+--

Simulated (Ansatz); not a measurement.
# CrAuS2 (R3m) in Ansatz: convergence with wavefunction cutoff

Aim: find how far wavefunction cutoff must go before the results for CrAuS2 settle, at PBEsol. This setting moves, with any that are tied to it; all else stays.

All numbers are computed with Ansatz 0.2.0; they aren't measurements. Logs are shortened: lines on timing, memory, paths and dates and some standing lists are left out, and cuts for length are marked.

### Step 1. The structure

+--

> **EXERCISE**
All the entries above need to be reproduced exactly.

> **WORKED SOLUTION**
Simulated (Ansatz); not a measurement.
# CrAuS2 (R3m) in Ansatz: convergence with wavefunction cutoff

Aim: find how far wavefunction cutoff must go before the results for CrAuS2 settle, at PBEsol. This setting moves, with any that are tied to it; all else stays.

All numbers are computed with Ansatz 0.2.0; they aren't measurements. Logs are shortened: lines on timing, memory, paths and dates and some standing lists are left out, and cuts for length are marked.

### Step 1. The structure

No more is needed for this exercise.